Repeat each entry in full, exactly.

**** Data under study

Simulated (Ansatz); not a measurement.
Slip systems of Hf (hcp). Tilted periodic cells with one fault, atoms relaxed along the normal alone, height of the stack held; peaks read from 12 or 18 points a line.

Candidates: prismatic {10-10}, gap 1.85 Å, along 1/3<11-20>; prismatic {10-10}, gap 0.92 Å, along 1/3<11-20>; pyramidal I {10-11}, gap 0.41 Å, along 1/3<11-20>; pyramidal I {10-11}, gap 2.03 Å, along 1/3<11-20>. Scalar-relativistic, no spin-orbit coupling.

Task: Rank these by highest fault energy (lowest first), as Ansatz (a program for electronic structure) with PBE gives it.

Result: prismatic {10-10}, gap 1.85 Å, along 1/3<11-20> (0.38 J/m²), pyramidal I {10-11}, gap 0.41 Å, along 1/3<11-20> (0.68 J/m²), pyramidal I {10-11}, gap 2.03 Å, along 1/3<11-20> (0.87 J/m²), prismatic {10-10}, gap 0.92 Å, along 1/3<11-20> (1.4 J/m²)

********

**Exercise result**
Simulated (Ansatz); not a measurement.
Slip systems of Hf (hcp). Tilted periodic cells with one fault, atoms relaxed along the normal alone, height of the stack held; peaks read from 12 or 18 points a line.

Candidates: prismatic {10-10}, gap 1.85 Å, along 1/3<11-20>; prismatic {10-10}, gap 0.92 Å, along 1/3<11-20>; pyramidal I {10-11}, gap 0.41 Å, along 1/3<11-20>; pyramidal I {10-11}, gap 2.03 Å, along 1/3<11-20>. Scalar-relativistic, no spin-orbit coupling.

Task: Rank these by highest fault energy (lowest first), as Ansatz (a program for electronic structure) with PBE gives it.

Result: prismatic {10-10}, gap 1.85 Å, along 1/3<11-20> (0.38 J/m²), pyramidal I {10-11}, gap 0.41 Å, along 1/3<11-20> (0.68 J/m²), pyramidal I {10-11}, gap 2.03 Å, along 1/3<11-20> (0.87 J/m²), prismatic {10-10}, gap 0.92 Å, along 1/3<11-20> (1.4 J/m²)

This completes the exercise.